Required action >>
Print the data again, exactly.

[Opening Record excerpts section]
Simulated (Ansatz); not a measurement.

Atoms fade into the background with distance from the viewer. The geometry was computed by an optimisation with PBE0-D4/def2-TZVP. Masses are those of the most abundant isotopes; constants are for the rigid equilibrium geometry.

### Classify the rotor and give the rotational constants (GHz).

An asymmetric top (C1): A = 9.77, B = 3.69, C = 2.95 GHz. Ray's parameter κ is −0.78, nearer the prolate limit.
[Closing Record excerpts section]

Response area >>
Simulated (Ansatz); not a measurement.

Atoms fade into the background with distance from the viewer. The geometry was computed by an optimisation with PBE0-D4/def2-TZVP. Masses are those of the most abundant isotopes; constants are for the rigid equilibrium geometry.

### Classify the rotor and give the rotational constants (GHz).

An asymmetric top (C1): A = 9.77, B = 3.69, C = 2.95 GHz. Ray's parameter κ is −0.78, nearer the prolate limit.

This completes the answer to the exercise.